■ ■ ■ ■

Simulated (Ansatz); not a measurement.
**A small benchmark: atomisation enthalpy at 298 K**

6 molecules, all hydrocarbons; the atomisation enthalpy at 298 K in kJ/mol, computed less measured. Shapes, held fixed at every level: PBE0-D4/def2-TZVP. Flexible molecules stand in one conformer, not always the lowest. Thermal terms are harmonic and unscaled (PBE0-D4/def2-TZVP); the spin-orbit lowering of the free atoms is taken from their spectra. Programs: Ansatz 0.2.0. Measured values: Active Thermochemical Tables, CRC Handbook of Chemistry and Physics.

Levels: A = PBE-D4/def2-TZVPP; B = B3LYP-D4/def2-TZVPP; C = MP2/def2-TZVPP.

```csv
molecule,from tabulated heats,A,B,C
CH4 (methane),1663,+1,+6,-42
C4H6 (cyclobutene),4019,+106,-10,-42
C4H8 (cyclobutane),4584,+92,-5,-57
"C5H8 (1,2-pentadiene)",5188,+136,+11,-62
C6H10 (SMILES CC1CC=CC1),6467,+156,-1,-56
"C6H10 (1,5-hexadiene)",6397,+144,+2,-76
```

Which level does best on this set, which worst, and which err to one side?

■ ■ ■ ■

Work instruction: Exact reproduction is required: output the lines from the start of the entries above through the line with "6 molecules, all".

Task answer:
Simulated (Ansatz); not a measurement.
**A small benchmark: atomisation enthalpy at 298 K**

6 molecules, all hydrocarbons; the atomisation enthalpy at 298 K in kJ/mol, computed less measured. Shapes, held fixed at every level: PBE0-D4/def2-TZVP. Flexible molecules stand in one conformer, not always the lowest. Thermal terms are harmonic and unscaled (PBE0-D4/def2-TZVP); the spin-orbit lowering of the free atoms is taken from their spectra. Programs: Ansatz 0.2.0. Measured values: Active Thermochemical Tables, CRC Handbook of Chemistry and Physics.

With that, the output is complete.